## MATERIAL SUPPLIED
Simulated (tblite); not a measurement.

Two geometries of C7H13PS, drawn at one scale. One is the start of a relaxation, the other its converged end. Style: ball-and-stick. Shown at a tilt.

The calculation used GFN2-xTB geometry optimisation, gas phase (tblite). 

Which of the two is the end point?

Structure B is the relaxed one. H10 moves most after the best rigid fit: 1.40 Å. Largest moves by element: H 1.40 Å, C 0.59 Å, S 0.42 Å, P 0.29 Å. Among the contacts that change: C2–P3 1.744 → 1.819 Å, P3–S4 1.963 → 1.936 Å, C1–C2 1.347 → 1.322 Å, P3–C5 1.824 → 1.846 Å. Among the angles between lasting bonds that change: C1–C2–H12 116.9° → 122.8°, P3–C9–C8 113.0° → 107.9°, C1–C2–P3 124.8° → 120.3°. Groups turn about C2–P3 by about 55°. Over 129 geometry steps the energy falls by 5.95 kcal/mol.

## REQUIRED ACTION
The answer is the run of lines above from the line containing "Two geometries of" through the line containing "Which of the two is the end point?", copied exactly and alone.

## YOUR RESPONSE
Two geometries of C7H13PS, drawn at one scale. One is the start of a relaxation, the other its converged end. Style: ball-and-stick. Shown at a tilt.

The calculation used GFN2-xTB geometry optimisation, gas phase (tblite). 

Which of the two is the end point?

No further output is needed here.